_INPUT DATA_.
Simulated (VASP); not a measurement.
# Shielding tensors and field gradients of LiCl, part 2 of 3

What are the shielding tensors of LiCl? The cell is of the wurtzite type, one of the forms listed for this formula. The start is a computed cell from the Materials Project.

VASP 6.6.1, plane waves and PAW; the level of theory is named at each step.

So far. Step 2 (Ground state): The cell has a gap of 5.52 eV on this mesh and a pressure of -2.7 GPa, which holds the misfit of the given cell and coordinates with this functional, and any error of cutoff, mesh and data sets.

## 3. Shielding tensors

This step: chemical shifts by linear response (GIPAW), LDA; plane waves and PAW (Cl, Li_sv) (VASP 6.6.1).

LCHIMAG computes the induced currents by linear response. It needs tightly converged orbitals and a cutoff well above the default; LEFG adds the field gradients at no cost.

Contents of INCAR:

_ASSIGNMENT_. Every line of the material above should be set down again exactly.

_TASK ANSWER_.
Simulated (VASP); not a measurement.
# Shielding tensors and field gradients of LiCl, part 2 of 3

What are the shielding tensors of LiCl? The cell is of the wurtzite type, one of the forms listed for this formula. The start is a computed cell from the Materials Project.

VASP 6.6.1, plane waves and PAW; the level of theory is named at each step.

So far. Step 2 (Ground state): The cell has a gap of 5.52 eV on this mesh and a pressure of -2.7 GPa, which holds the misfit of the given cell and coordinates with this functional, and any error of cutoff, mesh and data sets.

## 3. Shielding tensors

This step: chemical shifts by linear response (GIPAW), LDA; plane waves and PAW (Cl, Li_sv) (VASP 6.6.1).

LCHIMAG computes the induced currents by linear response. It needs tightly converged orbitals and a cutoff well above the default; LEFG adds the field gradients at no cost.

Contents of INCAR:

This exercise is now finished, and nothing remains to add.